### [Exercise]
An exact copy of the listing below is required.

___ Material provided ___

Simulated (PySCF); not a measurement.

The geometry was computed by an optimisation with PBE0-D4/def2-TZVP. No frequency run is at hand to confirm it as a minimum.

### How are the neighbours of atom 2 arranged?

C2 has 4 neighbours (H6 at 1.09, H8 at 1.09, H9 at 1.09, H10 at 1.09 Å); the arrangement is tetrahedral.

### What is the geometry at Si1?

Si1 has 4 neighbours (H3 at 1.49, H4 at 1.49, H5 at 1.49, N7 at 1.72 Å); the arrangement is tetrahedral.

___

### [Your response]
Simulated (PySCF); not a measurement.

The geometry was computed by an optimisation with PBE0-D4/def2-TZVP. No frequency run is at hand to confirm it as a minimum.

### How are the neighbours of atom 2 arranged?

C2 has 4 neighbours (H6 at 1.09, H8 at 1.09, H9 at 1.09, H10 at 1.09 Å); the arrangement is tetrahedral.

### What is the geometry at Si1?

Si1 has 4 neighbours (H3 at 1.49, H4 at 1.49, H5 at 1.49, N7 at 1.72 Å); the arrangement is tetrahedral.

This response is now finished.